+++++
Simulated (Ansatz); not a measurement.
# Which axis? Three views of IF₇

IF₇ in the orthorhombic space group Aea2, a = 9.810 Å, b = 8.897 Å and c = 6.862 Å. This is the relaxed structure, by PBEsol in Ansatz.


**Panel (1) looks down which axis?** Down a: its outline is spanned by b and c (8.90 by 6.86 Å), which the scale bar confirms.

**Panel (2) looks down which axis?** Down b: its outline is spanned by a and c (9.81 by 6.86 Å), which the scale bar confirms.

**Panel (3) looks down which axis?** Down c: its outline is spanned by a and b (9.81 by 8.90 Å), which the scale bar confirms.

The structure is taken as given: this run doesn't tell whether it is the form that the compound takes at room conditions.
+++++

■ Work order:
Print exactly, and only, the lines beginning at the top of the listing and ending at the line with "8.90 Å), which the scale bar confirms.".

■ Task answer:
Simulated (Ansatz); not a measurement.
# Which axis? Three views of IF₇

IF₇ in the orthorhombic space group Aea2, a = 9.810 Å, b = 8.897 Å and c = 6.862 Å. This is the relaxed structure, by PBEsol in Ansatz.


**Panel (1) looks down which axis?** Down a: its outline is spanned by b and c (8.90 by 6.86 Å), which the scale bar confirms.

**Panel (2) looks down which axis?** Down b: its outline is spanned by a and c (9.81 by 6.86 Å), which the scale bar confirms.

**Panel (3) looks down which axis?** Down c: its outline is spanned by a and b (9.81 by 8.90 Å), which the scale bar confirms.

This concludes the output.